## Brief
The line containing "The job: settings" marks the end: output every line of the data up to it, and that line too, exactly as written.

==*==

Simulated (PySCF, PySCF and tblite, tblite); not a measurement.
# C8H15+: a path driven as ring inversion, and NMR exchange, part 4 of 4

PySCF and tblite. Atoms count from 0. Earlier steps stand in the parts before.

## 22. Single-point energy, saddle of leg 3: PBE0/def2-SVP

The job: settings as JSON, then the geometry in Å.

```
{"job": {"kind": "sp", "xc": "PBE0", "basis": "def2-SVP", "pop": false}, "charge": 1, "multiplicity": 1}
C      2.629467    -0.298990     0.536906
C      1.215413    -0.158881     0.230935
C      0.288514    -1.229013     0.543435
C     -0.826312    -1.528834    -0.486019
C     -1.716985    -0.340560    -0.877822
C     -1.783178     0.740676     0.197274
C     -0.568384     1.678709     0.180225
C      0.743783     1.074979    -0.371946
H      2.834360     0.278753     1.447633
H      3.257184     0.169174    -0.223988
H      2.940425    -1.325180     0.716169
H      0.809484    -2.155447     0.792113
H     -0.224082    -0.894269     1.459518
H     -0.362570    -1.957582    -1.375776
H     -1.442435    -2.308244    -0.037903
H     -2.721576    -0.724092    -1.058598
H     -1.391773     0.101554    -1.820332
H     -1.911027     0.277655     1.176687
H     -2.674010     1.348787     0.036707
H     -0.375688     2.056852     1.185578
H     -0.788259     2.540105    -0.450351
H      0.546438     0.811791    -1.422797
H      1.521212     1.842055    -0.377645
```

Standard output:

==*==

## Answer box
Simulated (PySCF, PySCF and tblite, tblite); not a measurement.
# C8H15+: a path driven as ring inversion, and NMR exchange, part 4 of 4

PySCF and tblite. Atoms count from 0. Earlier steps stand in the parts before.

## 22. Single-point energy, saddle of leg 3: PBE0/def2-SVP

The job: settings as JSON, then the geometry in Å.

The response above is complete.